▸ Work item: Could you repeat the records below exactly as written?

▸ Dataset:
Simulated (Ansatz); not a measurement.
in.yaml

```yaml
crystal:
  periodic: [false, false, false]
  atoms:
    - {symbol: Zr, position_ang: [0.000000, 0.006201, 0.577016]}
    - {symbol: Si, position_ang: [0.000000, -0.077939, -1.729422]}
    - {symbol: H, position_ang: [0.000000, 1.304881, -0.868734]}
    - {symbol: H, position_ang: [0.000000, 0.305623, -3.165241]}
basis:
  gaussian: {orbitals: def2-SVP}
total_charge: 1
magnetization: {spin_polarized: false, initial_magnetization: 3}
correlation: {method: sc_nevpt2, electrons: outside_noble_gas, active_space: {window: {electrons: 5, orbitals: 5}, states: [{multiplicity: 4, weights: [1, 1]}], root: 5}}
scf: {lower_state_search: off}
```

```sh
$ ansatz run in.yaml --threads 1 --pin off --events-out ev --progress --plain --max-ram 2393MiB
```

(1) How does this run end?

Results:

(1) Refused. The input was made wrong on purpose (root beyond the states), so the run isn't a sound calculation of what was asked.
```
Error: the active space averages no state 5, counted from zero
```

▸ Answer box:
Simulated (Ansatz); not a measurement.
in.yaml

```yaml
crystal:
  periodic: [false, false, false]
  atoms:
    - {symbol: Zr, position_ang: [0.000000, 0.006201, 0.577016]}
    - {symbol: Si, position_ang: [0.000000, -0.077939, -1.729422]}
    - {symbol: H, position_ang: [0.000000, 1.304881, -0.868734]}
    - {symbol: H, position_ang: [0.000000, 0.305623, -3.165241]}
basis:
  gaussian: {orbitals: def2-SVP}
total_charge: 1
magnetization: {spin_polarized: false, initial_magnetization: 3}
correlation: {method: sc_nevpt2, electrons: outside_noble_gas, active_space: {window: {electrons: 5, orbitals: 5}, states: [{multiplicity: 4, weights: [1, 1]}], root: 5}}
scf: {lower_state_search: off}
```

```sh
$ ansatz run in.yaml --threads 1 --pin off --events-out ev --progress --plain --max-ram 2393MiB
```

(1) How does this run end?

Results:

(1) Refused. The input was made wrong on purpose (root beyond the states), so the run isn't a sound calculation of what was asked.
```
Error: the active space averages no state 5, counted from zero
```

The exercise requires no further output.